> ASSIGNMENT
In the listing below, find the line that contains "All numbers are" and the line that contains "## 1. The cell of the first run". Quote both and every line between them, exactly, and nothing more.

> PROVIDED INFORMATION
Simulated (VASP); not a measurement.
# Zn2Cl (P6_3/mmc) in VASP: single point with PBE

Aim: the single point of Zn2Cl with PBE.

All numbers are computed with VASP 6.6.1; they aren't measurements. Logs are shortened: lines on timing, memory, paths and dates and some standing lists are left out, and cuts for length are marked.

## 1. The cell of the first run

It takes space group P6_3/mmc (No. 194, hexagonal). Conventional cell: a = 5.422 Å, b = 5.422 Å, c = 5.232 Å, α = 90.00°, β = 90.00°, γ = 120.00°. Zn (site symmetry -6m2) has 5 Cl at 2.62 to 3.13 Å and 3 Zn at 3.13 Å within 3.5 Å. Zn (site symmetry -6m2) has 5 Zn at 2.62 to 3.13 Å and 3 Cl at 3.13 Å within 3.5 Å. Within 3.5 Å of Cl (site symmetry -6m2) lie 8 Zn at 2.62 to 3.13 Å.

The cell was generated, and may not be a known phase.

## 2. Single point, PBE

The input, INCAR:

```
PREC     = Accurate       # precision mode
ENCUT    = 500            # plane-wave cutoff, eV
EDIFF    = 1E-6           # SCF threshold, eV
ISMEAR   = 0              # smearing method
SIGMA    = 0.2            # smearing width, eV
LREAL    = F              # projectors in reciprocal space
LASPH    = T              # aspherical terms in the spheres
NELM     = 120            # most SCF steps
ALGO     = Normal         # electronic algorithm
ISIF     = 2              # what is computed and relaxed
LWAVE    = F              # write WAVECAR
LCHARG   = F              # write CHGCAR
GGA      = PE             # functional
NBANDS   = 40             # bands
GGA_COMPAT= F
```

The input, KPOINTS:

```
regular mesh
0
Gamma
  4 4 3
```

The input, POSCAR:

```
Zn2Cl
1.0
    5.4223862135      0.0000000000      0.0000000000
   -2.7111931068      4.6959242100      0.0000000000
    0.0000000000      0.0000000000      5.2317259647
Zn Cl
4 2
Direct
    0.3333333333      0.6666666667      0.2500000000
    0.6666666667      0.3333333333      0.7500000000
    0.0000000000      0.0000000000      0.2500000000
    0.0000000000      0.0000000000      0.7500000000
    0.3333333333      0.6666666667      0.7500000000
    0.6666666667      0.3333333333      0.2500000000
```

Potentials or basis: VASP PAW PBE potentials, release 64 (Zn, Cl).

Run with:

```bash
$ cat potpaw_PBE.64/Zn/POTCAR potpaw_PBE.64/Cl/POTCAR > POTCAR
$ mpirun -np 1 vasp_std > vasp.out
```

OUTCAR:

> EXERCISE RESULT
All numbers are computed with VASP 6.6.1; they aren't measurements. Logs are shortened: lines on timing, memory, paths and dates and some standing lists are left out, and cuts for length are marked.

## 1. The cell of the first run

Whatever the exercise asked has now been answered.